[SOURCE MATERIAL]
--- START ---
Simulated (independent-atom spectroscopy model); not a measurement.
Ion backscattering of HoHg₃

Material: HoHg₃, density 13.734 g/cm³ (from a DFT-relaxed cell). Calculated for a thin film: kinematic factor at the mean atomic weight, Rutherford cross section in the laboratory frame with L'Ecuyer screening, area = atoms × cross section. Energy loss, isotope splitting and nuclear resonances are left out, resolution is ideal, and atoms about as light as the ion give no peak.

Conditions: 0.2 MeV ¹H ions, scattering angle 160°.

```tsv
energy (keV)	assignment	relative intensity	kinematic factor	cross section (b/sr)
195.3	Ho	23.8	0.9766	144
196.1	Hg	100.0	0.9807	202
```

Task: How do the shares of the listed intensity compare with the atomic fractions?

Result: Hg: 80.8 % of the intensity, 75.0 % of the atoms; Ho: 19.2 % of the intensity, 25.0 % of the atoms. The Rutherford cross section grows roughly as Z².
--- END ---

The entries above are to be restated word for word.

[TASK SOLUTION]
Simulated (independent-atom spectroscopy model); not a measurement.
Ion backscattering of HoHg₃

Material: HoHg₃, density 13.734 g/cm³ (from a DFT-relaxed cell). Calculated for a thin film: kinematic factor at the mean atomic weight, Rutherford cross section in the laboratory frame with L'Ecuyer screening, area = atoms × cross section. Energy loss, isotope splitting and nuclear resonances are left out, resolution is ideal, and atoms about as light as the ion give no peak.

Conditions: 0.2 MeV ¹H ions, scattering angle 160°.

```tsv
energy (keV)	assignment	relative intensity	kinematic factor	cross section (b/sr)
195.3	Ho	23.8	0.9766	144
196.1	Hg	100.0	0.9807	202
```

Task: How do the shares of the listed intensity compare with the atomic fractions?

Result: Hg: 80.8 % of the intensity, 75.0 % of the atoms; Ho: 19.2 % of the intensity, 25.0 % of the atoms. The Rutherford cross section grows roughly as Z².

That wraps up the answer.